[Opening Source information section]

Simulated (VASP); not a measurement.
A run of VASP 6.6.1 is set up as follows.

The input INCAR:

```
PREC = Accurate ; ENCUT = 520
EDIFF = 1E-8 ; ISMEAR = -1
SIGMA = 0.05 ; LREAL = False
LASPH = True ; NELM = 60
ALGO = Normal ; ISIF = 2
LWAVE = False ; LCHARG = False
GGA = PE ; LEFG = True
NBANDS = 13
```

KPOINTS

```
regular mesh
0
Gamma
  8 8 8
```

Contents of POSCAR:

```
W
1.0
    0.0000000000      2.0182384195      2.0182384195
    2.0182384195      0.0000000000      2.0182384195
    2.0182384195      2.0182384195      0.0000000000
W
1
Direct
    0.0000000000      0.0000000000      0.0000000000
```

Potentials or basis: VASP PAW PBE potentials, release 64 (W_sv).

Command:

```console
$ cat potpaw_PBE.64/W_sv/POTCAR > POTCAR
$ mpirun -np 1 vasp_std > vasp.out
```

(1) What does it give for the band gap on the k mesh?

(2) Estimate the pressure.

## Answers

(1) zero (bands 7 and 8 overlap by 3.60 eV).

[Closing Source information section]

**Work task**. Restate, please, word for word the span of records running from the first line to the line bearing "(1) What does", both included, and nothing outside it.

**Answer section**.
Simulated (VASP); not a measurement.
A run of VASP 6.6.1 is set up as follows.

The input INCAR:

```
PREC = Accurate ; ENCUT = 520
EDIFF = 1E-8 ; ISMEAR = -1
SIGMA = 0.05 ; LREAL = False
LASPH = True ; NELM = 60
ALGO = Normal ; ISIF = 2
LWAVE = False ; LCHARG = False
GGA = PE ; LEFG = True
NBANDS = 13
```

KPOINTS

```
regular mesh
0
Gamma
  8 8 8
```

Contents of POSCAR:

```
W
1.0
    0.0000000000      2.0182384195      2.0182384195
    2.0182384195      0.0000000000      2.0182384195
    2.0182384195      2.0182384195      0.0000000000
W
1
Direct
    0.0000000000      0.0000000000      0.0000000000
```

Potentials or basis: VASP PAW PBE potentials, release 64 (W_sv).

Command:

```console
$ cat potpaw_PBE.64/W_sv/POTCAR > POTCAR
$ mpirun -np 1 vasp_std > vasp.out
```

(1) What does it give for the band gap on the k mesh?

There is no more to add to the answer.